Information given:
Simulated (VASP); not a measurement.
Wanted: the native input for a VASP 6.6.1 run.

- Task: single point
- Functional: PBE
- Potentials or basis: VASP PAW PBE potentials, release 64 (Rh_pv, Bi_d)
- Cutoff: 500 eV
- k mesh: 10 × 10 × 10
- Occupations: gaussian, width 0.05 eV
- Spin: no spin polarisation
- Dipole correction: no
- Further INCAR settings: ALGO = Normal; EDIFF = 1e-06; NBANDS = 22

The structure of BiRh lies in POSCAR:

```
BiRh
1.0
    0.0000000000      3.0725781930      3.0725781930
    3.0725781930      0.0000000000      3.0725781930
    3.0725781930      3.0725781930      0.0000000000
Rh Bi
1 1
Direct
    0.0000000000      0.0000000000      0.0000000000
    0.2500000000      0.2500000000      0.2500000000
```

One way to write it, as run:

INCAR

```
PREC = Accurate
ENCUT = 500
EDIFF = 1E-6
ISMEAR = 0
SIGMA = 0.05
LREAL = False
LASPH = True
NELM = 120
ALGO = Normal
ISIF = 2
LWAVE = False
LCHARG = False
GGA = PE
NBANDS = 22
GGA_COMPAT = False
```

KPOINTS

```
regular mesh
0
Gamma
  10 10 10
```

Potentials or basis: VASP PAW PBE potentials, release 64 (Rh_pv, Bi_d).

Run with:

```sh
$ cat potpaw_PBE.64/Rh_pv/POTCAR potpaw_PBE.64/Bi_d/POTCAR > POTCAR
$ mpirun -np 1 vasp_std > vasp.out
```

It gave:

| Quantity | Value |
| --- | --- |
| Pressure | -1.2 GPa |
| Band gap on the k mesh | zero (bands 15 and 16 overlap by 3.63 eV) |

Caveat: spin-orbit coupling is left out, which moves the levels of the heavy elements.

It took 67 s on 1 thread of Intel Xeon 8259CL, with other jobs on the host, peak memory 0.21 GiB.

Work request: Quote the data above verbatim from its first line to the line that includes "- Dipole correction: no", with both boundary lines retained.

Task solution:
Simulated (VASP); not a measurement.
Wanted: the native input for a VASP 6.6.1 run.

- Task: single point
- Functional: PBE
- Potentials or basis: VASP PAW PBE potentials, release 64 (Rh_pv, Bi_d)
- Cutoff: 500 eV
- k mesh: 10 × 10 × 10
- Occupations: gaussian, width 0.05 eV
- Spin: no spin polarisation
- Dipole correction: no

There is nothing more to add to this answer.